Content starts

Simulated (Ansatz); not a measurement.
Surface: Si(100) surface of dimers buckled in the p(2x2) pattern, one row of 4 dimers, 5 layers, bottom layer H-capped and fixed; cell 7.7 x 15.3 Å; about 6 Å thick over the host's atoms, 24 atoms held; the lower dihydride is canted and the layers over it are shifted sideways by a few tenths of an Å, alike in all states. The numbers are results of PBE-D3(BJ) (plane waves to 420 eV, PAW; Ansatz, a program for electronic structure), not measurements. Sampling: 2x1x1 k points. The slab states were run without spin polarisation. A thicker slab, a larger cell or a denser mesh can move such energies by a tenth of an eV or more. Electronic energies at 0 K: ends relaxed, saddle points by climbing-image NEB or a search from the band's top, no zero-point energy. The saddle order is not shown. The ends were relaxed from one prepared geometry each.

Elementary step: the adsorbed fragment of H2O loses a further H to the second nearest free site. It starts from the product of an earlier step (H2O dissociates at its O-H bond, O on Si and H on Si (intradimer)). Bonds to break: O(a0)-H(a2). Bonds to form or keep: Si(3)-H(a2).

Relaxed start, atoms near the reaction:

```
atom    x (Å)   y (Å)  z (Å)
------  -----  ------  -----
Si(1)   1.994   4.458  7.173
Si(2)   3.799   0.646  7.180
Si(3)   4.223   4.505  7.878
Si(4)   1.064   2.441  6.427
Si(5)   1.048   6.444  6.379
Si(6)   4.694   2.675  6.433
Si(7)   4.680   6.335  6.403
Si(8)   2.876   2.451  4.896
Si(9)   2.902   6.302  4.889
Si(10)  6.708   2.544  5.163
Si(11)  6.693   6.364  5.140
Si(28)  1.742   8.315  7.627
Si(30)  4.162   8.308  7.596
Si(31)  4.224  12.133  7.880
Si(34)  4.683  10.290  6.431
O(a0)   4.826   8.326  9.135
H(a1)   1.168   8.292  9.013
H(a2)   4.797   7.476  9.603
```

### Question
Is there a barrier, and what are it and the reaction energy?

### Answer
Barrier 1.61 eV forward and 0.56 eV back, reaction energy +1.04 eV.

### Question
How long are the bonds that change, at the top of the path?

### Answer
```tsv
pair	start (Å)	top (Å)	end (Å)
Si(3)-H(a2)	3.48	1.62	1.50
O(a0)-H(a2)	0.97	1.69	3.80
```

Content ends

» Requirement:
Return the lines above precisely as they appear, beginning at the first line and ending at the line with "Surface: Si(100) surface", and nothing after it.

» Solution:
Simulated (Ansatz); not a measurement.
Surface: Si(100) surface of dimers buckled in the p(2x2) pattern, one row of 4 dimers, 5 layers, bottom layer H-capped and fixed; cell 7.7 x 15.3 Å; about 6 Å thick over the host's atoms, 24 atoms held; the lower dihydride is canted and the layers over it are shifted sideways by a few tenths of an Å, alike in all states. The numbers are results of PBE-D3(BJ) (plane waves to 420 eV, PAW; Ansatz, a program for electronic structure), not measurements. Sampling: 2x1x1 k points. The slab states were run without spin polarisation. A thicker slab, a larger cell or a denser mesh can move such energies by a tenth of an eV or more. Electronic energies at 0 K: ends relaxed, saddle points by climbing-image NEB or a search from the band's top, no zero-point energy. The saddle order is not shown. The ends were relaxed from one prepared geometry each.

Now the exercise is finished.